WORK INSTRUCTION =
Return every line of the listing below, unchanged, from its first line to the line holding "Answer: The composition", that line included.

----------------------------------------

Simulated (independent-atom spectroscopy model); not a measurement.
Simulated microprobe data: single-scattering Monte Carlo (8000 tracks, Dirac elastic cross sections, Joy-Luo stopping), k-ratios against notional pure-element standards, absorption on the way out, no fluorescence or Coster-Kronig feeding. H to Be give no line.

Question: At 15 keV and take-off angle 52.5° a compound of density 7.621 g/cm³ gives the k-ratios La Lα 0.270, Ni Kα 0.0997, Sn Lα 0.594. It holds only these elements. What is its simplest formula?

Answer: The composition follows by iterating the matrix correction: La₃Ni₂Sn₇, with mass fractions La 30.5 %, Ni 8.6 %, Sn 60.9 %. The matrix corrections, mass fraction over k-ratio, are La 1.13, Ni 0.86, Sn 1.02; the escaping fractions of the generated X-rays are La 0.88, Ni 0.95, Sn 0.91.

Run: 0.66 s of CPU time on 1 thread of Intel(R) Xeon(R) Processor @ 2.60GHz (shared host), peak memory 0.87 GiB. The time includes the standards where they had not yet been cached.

----------------------------------------

YOUR RESPONSE =
Simulated (independent-atom spectroscopy model); not a measurement.
Simulated microprobe data: single-scattering Monte Carlo (8000 tracks, Dirac elastic cross sections, Joy-Luo stopping), k-ratios against notional pure-element standards, absorption on the way out, no fluorescence or Coster-Kronig feeding. H to Be give no line.

Question: At 15 keV and take-off angle 52.5° a compound of density 7.621 g/cm³ gives the k-ratios La Lα 0.270, Ni Kα 0.0997, Sn Lα 0.594. It holds only these elements. What is its simplest formula?

Answer: The composition follows by iterating the matrix correction: La₃Ni₂Sn₇, with mass fractions La 30.5 %, Ni 8.6 %, Sn 60.9 %. The matrix corrections, mass fraction over k-ratio, are La 1.13, Ni 0.86, Sn 1.02; the escaping fractions of the generated X-rays are La 0.88, Ni 0.95, Sn 0.91.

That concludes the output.